Data under study:
-*-*-
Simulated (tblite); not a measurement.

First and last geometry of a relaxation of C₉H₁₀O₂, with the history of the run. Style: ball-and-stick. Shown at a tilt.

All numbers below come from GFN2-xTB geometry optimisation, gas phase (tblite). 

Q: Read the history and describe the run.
-*-*-

Work order: Word for word, restate every record in the listing.

Response box:
Simulated (tblite); not a measurement.

First and last geometry of a relaxation of C₉H₁₀O₂, with the history of the run. Style: ball-and-stick. Shown at a tilt.

All numbers below come from GFN2-xTB geometry optimisation, gas phase (tblite). 

Q: Read the history and describe the run.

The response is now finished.